* **Supplied material**
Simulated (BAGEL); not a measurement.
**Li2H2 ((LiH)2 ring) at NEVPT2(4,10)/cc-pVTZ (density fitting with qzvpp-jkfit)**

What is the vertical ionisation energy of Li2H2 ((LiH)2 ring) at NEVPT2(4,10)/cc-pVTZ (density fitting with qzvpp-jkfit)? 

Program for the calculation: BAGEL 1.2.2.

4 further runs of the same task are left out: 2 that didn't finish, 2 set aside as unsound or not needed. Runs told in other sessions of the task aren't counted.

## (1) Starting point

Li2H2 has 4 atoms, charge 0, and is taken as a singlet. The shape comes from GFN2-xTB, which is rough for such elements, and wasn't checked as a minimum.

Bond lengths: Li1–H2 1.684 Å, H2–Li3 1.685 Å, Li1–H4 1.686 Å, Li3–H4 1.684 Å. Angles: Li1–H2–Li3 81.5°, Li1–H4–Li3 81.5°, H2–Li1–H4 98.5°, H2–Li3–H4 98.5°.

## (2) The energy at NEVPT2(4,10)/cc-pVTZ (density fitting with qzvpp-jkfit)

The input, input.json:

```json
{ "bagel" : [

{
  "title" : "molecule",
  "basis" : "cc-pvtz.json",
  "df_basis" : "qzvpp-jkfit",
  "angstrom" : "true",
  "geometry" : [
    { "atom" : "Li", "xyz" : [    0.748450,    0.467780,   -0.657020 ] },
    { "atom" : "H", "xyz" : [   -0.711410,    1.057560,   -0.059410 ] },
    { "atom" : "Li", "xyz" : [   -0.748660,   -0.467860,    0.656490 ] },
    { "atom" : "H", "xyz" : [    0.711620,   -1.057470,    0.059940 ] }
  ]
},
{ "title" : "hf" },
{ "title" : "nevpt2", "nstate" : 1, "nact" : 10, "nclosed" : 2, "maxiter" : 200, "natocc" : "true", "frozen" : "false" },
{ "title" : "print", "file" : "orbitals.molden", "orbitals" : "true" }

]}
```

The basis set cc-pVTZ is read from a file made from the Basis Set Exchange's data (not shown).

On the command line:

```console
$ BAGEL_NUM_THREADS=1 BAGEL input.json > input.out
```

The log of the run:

* **Required action**
Exactly repeat the lines above, from the opening line through the one with "Li2H2 has 4", and include nothing else.

* **Problem solution**
Simulated (BAGEL); not a measurement.
**Li2H2 ((LiH)2 ring) at NEVPT2(4,10)/cc-pVTZ (density fitting with qzvpp-jkfit)**

What is the vertical ionisation energy of Li2H2 ((LiH)2 ring) at NEVPT2(4,10)/cc-pVTZ (density fitting with qzvpp-jkfit)? 

Program for the calculation: BAGEL 1.2.2.

4 further runs of the same task are left out: 2 that didn't finish, 2 set aside as unsound or not needed. Runs told in other sessions of the task aren't counted.

## (1) Starting point

Li2H2 has 4 atoms, charge 0, and is taken as a singlet. The shape comes from GFN2-xTB, which is rough for such elements, and wasn't checked as a minimum.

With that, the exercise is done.